** EXERCISE **
Produce an exact copy of the lines below, starting at the first and ending with the line containing "At the start: pressure".

----------------

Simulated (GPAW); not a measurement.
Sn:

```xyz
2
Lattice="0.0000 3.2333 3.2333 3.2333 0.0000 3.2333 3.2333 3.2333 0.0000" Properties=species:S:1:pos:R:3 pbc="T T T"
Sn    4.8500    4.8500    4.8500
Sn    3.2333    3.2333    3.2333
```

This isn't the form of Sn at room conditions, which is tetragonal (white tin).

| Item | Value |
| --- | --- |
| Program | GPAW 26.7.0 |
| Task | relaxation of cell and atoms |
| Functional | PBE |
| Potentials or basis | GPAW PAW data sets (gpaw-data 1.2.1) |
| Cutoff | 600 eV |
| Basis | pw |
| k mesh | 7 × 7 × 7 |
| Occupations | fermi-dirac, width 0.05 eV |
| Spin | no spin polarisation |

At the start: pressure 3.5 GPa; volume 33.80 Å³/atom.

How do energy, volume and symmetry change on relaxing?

----------------

** TASK OUTPUT **
Simulated (GPAW); not a measurement.
Sn:

```xyz
2
Lattice="0.0000 3.2333 3.2333 3.2333 0.0000 3.2333 3.2333 3.2333 0.0000" Properties=species:S:1:pos:R:3 pbc="T T T"
Sn    4.8500    4.8500    4.8500
Sn    3.2333    3.2333    3.2333
```

This isn't the form of Sn at room conditions, which is tetragonal (white tin).

| Item | Value |
| --- | --- |
| Program | GPAW 26.7.0 |
| Task | relaxation of cell and atoms |
| Functional | PBE |
| Potentials or basis | GPAW PAW data sets (gpaw-data 1.2.1) |
| Cutoff | 600 eV |
| Basis | pw |
| k mesh | 7 × 7 × 7 |
| Occupations | fermi-dirac, width 0.05 eV |
| Spin | no spin polarisation |

At the start: pressure 3.5 GPa; volume 33.80 Å³/atom.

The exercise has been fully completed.